## [Entries supplied]
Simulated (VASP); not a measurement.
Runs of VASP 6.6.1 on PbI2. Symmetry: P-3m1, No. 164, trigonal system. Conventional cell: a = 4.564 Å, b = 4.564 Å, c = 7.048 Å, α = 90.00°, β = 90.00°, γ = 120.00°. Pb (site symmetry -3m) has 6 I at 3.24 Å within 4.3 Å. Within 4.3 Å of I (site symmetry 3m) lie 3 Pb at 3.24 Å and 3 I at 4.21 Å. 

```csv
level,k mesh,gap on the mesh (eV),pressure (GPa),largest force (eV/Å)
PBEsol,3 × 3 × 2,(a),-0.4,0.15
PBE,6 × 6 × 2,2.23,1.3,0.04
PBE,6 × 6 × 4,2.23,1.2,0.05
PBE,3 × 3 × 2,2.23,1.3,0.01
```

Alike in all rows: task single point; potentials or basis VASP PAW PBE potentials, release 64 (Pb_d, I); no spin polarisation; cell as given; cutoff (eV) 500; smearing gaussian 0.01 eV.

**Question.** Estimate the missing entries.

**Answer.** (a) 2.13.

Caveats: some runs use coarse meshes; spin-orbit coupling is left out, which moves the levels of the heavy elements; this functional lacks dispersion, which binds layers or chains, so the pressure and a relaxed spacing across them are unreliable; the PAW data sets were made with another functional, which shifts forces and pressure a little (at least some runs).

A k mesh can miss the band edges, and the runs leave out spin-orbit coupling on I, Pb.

## [Activity]
Please print, exactly and with nothing else, the lines from the first line of the entries through the line containing "Caveats: some runs".

## [Problem solution]
Simulated (VASP); not a measurement.
Runs of VASP 6.6.1 on PbI2. Symmetry: P-3m1, No. 164, trigonal system. Conventional cell: a = 4.564 Å, b = 4.564 Å, c = 7.048 Å, α = 90.00°, β = 90.00°, γ = 120.00°. Pb (site symmetry -3m) has 6 I at 3.24 Å within 4.3 Å. Within 4.3 Å of I (site symmetry 3m) lie 3 Pb at 3.24 Å and 3 I at 4.21 Å. 

```csv
level,k mesh,gap on the mesh (eV),pressure (GPa),largest force (eV/Å)
PBEsol,3 × 3 × 2,(a),-0.4,0.15
PBE,6 × 6 × 2,2.23,1.3,0.04
PBE,6 × 6 × 4,2.23,1.2,0.05
PBE,3 × 3 × 2,2.23,1.3,0.01
```

Alike in all rows: task single point; potentials or basis VASP PAW PBE potentials, release 64 (Pb_d, I); no spin polarisation; cell as given; cutoff (eV) 500; smearing gaussian 0.01 eV.

**Question.** Estimate the missing entries.

**Answer.** (a) 2.13.

Caveats: some runs use coarse meshes; spin-orbit coupling is left out, which moves the levels of the heavy elements; this functional lacks dispersion, which binds layers or chains, so the pressure and a relaxed spacing across them are unreliable; the PAW data sets were made with another functional, which shifts forces and pressure a little (at least some runs).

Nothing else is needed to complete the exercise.